*** Block opens ***

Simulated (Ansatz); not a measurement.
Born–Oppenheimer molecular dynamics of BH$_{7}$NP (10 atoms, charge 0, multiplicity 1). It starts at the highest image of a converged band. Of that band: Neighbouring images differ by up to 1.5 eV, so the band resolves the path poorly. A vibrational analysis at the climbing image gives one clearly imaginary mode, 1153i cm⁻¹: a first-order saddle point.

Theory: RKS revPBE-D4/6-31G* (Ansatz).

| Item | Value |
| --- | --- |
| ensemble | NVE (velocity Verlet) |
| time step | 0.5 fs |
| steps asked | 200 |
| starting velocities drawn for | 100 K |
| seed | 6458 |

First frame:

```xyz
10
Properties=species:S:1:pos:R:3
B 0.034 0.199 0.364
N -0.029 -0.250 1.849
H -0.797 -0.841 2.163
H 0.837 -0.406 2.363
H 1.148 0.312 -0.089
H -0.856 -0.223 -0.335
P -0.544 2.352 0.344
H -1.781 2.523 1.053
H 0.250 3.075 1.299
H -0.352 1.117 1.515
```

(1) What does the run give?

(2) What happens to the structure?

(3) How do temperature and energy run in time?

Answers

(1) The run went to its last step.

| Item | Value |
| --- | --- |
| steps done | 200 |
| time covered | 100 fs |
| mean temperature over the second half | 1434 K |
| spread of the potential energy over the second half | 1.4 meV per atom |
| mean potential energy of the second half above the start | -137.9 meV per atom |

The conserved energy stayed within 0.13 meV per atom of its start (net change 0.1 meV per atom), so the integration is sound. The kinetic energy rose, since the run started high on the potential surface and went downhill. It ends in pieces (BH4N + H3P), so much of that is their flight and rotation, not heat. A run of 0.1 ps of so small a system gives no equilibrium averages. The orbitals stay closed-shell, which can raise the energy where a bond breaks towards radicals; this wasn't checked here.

*** Block closes ***

* Work task *
Reproduce exactly, please, only the lines from the start of the data above to the line that contains "-137.9 meV per atom |", with both ends kept.

* Problem solution *
Simulated (Ansatz); not a measurement.
Born–Oppenheimer molecular dynamics of BH$_{7}$NP (10 atoms, charge 0, multiplicity 1). It starts at the highest image of a converged band. Of that band: Neighbouring images differ by up to 1.5 eV, so the band resolves the path poorly. A vibrational analysis at the climbing image gives one clearly imaginary mode, 1153i cm⁻¹: a first-order saddle point.

Theory: RKS revPBE-D4/6-31G* (Ansatz).

| Item | Value |
| --- | --- |
| ensemble | NVE (velocity Verlet) |
| time step | 0.5 fs |
| steps asked | 200 |
| starting velocities drawn for | 100 K |
| seed | 6458 |

First frame:

```xyz
10
Properties=species:S:1:pos:R:3
B 0.034 0.199 0.364
N -0.029 -0.250 1.849
H -0.797 -0.841 2.163
H 0.837 -0.406 2.363
H 1.148 0.312 -0.089
H -0.856 -0.223 -0.335
P -0.544 2.352 0.344
H -1.781 2.523 1.053
H 0.250 3.075 1.299
H -0.352 1.117 1.515
```

(1) What does the run give?

(2) What happens to the structure?

(3) How do temperature and energy run in time?

Answers

(1) The run went to its last step.

| Item | Value |
| --- | --- |
| steps done | 200 |
| time covered | 100 fs |
| mean temperature over the second half | 1434 K |
| spread of the potential energy over the second half | 1.4 meV per atom |
| mean potential energy of the second half above the start | -137.9 meV per atom |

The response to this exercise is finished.